- **Work item**: Each entry needs to be retyped exactly, with nothing added or dropped.

- **Data provided**:
┄┄┄┄┄┄
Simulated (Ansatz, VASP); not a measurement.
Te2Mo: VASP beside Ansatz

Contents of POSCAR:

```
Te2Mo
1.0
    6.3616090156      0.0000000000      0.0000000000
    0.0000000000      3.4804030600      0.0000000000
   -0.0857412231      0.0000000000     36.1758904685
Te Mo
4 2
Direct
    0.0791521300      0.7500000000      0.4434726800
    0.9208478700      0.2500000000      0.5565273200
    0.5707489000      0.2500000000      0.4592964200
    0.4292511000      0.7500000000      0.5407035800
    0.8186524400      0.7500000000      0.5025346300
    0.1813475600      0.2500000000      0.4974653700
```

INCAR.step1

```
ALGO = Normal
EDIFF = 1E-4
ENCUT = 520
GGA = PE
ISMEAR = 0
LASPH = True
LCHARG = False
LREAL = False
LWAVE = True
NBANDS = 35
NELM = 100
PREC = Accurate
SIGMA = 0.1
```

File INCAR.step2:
┄┄┄┄┄┄

- **Exercise solution**:
Simulated (Ansatz, VASP); not a measurement.
Te2Mo: VASP beside Ansatz

Contents of POSCAR:

```
Te2Mo
1.0
    6.3616090156      0.0000000000      0.0000000000
    0.0000000000      3.4804030600      0.0000000000
   -0.0857412231      0.0000000000     36.1758904685
Te Mo
4 2
Direct
    0.0791521300      0.7500000000      0.4434726800
    0.9208478700      0.2500000000      0.5565273200
    0.5707489000      0.2500000000      0.4592964200
    0.4292511000      0.7500000000      0.5407035800
    0.8186524400      0.7500000000      0.5025346300
    0.1813475600      0.2500000000      0.4974653700
```

INCAR.step1

```
ALGO = Normal
EDIFF = 1E-4
ENCUT = 520
GGA = PE
ISMEAR = 0
LASPH = True
LCHARG = False
LREAL = False
LWAVE = True
NBANDS = 35
NELM = 100
PREC = Accurate
SIGMA = 0.1
```

File INCAR.step2:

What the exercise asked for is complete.